▶ _GIVEN RECORDS_
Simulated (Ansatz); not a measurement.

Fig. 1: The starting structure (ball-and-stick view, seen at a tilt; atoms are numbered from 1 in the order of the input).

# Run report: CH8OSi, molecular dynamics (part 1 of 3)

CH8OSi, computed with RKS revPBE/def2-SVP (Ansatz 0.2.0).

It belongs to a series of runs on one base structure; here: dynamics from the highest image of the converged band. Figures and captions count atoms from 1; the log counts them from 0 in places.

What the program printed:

▶ _ASSIGNED TASK_
Every record needs to be reproduced exactly, with none skipped.

▶ _WRITTEN SOLUTION_
Simulated (Ansatz); not a measurement.

Fig. 1: The starting structure (ball-and-stick view, seen at a tilt; atoms are numbered from 1 in the order of the input).

# Run report: CH8OSi, molecular dynamics (part 1 of 3)

CH8OSi, computed with RKS revPBE/def2-SVP (Ansatz 0.2.0).

It belongs to a series of runs on one base structure; here: dynamics from the highest image of the converged band. Figures and captions count atoms from 1; the log counts them from 0 in places.

What the program printed:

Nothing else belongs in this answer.